-- Given data follows --

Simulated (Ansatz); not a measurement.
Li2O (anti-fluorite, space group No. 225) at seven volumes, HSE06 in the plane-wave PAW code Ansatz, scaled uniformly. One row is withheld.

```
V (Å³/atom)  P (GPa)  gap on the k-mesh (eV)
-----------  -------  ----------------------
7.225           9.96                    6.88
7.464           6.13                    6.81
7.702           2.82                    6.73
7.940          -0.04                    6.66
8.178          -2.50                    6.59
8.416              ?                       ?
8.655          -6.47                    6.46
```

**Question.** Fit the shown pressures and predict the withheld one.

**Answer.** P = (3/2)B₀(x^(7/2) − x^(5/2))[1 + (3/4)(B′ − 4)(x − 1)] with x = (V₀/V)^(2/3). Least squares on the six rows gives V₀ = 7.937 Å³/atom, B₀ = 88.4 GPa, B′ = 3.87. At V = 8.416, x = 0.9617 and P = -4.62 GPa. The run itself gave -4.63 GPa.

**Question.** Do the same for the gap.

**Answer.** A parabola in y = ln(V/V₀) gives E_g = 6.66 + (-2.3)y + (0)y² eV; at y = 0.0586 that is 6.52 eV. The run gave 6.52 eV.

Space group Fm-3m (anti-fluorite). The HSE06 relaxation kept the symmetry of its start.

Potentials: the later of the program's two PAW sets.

-- Given data concluded --

- [Brief] As listed above, the lines from the line with "gave -4.63 GPa." to the line with "gave 6.52 eV." are to be echoed exactly, with both ends included and nothing added.

- [Task solution]
**Answer.** P = (3/2)B₀(x^(7/2) − x^(5/2))[1 + (3/4)(B′ − 4)(x − 1)] with x = (V₀/V)^(2/3). Least squares on the six rows gives V₀ = 7.937 Å³/atom, B₀ = 88.4 GPa, B′ = 3.87. At V = 8.416, x = 0.9617 and P = -4.62 GPa. The run itself gave -4.63 GPa.

**Question.** Do the same for the gap.

**Answer.** A parabola in y = ln(V/V₀) gives E_g = 6.66 + (-2.3)y + (0)y² eV; at y = 0.0586 that is 6.52 eV. The run gave 6.52 eV.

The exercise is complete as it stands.